**Data records**
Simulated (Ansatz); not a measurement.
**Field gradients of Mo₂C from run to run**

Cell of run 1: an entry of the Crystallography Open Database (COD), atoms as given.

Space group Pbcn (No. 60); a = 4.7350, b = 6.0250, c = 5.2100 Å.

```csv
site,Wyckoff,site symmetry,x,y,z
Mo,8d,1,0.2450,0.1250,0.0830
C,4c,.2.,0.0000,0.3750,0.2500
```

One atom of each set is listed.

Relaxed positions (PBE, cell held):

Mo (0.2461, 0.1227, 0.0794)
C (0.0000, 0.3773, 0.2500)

**Action item**
With nothing left out, copy the data above exactly.

**Task output**
Simulated (Ansatz); not a measurement.
**Field gradients of Mo₂C from run to run**

Cell of run 1: an entry of the Crystallography Open Database (COD), atoms as given.

Space group Pbcn (No. 60); a = 4.7350, b = 6.0250, c = 5.2100 Å.

```csv
site,Wyckoff,site symmetry,x,y,z
Mo,8d,1,0.2450,0.1250,0.0830
C,4c,.2.,0.0000,0.3750,0.2500
```

One atom of each set is listed.

Relaxed positions (PBE, cell held):

Mo (0.2461, 0.1227, 0.0794)
C (0.0000, 0.3773, 0.2500)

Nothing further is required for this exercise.